● Record set:
== Segment start ==

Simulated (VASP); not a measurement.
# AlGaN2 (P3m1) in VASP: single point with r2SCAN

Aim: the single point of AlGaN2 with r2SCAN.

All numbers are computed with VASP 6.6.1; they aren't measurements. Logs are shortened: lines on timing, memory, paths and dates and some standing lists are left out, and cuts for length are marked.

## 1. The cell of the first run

== Segment end ==

● Assignment: Write each line above out exactly.

● Response area:
Simulated (VASP); not a measurement.
# AlGaN2 (P3m1) in VASP: single point with r2SCAN

Aim: the single point of AlGaN2 with r2SCAN.

All numbers are computed with VASP 6.6.1; they aren't measurements. Logs are shortened: lines on timing, memory, paths and dates and some standing lists are left out, and cuts for length are marked.

## 1. The cell of the first run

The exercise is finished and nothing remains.